Work instruction -> Output the opening lines of the records exactly. End with the line that contains "the first run**".

Data shown ->
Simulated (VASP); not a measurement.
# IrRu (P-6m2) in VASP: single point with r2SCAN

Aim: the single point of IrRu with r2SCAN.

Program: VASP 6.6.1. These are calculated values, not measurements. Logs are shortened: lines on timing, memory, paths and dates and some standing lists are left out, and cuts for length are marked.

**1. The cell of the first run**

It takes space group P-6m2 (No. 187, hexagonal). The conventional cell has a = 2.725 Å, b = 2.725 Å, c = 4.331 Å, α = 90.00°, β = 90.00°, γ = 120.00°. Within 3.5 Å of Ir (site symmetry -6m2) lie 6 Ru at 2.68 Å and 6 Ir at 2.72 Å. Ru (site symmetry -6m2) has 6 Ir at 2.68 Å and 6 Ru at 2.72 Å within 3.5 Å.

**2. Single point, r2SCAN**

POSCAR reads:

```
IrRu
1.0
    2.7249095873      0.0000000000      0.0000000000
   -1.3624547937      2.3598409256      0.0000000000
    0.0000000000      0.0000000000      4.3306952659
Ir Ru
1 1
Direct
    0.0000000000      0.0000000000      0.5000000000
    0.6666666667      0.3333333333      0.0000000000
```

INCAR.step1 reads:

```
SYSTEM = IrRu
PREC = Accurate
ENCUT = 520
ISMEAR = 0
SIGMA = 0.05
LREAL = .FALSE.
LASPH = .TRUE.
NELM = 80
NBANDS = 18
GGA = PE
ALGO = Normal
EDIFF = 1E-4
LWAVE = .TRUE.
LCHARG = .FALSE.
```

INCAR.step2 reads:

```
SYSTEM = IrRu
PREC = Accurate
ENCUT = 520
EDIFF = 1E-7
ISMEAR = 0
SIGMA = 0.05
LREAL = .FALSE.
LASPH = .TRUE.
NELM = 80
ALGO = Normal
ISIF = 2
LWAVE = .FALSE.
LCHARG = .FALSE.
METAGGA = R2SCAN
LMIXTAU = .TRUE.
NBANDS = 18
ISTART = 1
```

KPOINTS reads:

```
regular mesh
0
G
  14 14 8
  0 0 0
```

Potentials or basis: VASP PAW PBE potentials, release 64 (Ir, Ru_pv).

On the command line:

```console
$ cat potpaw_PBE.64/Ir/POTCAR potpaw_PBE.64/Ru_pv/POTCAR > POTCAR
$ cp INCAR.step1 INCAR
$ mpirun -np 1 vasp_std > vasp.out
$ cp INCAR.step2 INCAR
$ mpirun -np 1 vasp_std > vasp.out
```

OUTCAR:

Result ->
Simulated (VASP); not a measurement.
# IrRu (P-6m2) in VASP: single point with r2SCAN

Aim: the single point of IrRu with r2SCAN.

Program: VASP 6.6.1. These are calculated values, not measurements. Logs are shortened: lines on timing, memory, paths and dates and some standing lists are left out, and cuts for length are marked.

**1. The cell of the first run**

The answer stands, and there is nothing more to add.